EXTRACTED ENTRIES:
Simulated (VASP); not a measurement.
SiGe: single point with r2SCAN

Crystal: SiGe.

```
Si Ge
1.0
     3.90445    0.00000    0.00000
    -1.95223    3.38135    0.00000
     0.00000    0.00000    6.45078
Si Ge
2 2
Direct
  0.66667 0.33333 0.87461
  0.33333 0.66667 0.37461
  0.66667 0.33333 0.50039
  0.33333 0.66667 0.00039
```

WORK INSTRUCTION: Copy out every record exactly.

EXPECTED ANSWER:
Simulated (VASP); not a measurement.
SiGe: single point with r2SCAN

Crystal: SiGe.

```
Si Ge
1.0
     3.90445    0.00000    0.00000
    -1.95223    3.38135    0.00000
     0.00000    0.00000    6.45078
Si Ge
2 2
Direct
  0.66667 0.33333 0.87461
  0.33333 0.66667 0.37461
  0.66667 0.33333 0.50039
  0.33333 0.66667 0.00039
```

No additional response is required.